■ Work request:
Here are some entries. Repeat all of them exactly.

Segment Open

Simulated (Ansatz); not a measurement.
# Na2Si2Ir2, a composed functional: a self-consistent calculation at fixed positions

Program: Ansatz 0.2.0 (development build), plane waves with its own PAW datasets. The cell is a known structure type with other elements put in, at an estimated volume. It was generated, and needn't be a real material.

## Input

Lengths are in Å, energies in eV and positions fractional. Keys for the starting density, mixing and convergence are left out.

Segment Closed

■ Reply:
Simulated (Ansatz); not a measurement.
# Na2Si2Ir2, a composed functional: a self-consistent calculation at fixed positions

Program: Ansatz 0.2.0 (development build), plane waves with its own PAW datasets. The cell is a known structure type with other elements put in, at an estimated volume. It was generated, and needn't be a real material.

## Input

Lengths are in Å, energies in eV and positions fractional. Keys for the starting density, mixing and convergence are left out.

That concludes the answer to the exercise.